Activity. Give the lines of the material verbatim, from the first line to the line with "Most raw output is cut from this account.", including both.

----- Dataset content

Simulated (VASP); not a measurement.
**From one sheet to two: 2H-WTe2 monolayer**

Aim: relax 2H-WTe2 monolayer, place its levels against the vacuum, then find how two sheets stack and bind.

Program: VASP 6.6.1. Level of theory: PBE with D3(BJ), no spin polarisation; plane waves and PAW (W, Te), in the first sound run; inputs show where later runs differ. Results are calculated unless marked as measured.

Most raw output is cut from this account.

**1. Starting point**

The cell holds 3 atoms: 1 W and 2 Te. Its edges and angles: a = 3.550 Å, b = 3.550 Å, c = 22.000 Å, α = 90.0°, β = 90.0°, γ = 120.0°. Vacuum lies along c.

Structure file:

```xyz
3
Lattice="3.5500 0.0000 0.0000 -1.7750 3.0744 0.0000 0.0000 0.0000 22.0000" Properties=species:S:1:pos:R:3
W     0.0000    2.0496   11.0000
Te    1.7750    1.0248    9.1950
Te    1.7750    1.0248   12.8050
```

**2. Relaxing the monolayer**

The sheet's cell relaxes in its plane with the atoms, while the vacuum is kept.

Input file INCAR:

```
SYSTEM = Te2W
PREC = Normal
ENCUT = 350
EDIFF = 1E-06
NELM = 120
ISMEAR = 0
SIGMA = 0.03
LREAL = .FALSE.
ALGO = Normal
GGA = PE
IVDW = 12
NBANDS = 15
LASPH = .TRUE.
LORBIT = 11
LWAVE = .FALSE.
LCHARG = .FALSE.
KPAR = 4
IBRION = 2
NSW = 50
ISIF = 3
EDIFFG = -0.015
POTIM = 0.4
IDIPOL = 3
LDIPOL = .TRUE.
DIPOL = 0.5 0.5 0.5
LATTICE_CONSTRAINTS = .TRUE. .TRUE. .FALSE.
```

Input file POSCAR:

----------

Exercise solution.
Simulated (VASP); not a measurement.
**From one sheet to two: 2H-WTe2 monolayer**

Aim: relax 2H-WTe2 monolayer, place its levels against the vacuum, then find how two sheets stack and bind.

Program: VASP 6.6.1. Level of theory: PBE with D3(BJ), no spin polarisation; plane waves and PAW (W, Te), in the first sound run; inputs show where later runs differ. Results are calculated unless marked as measured.

Most raw output is cut from this account.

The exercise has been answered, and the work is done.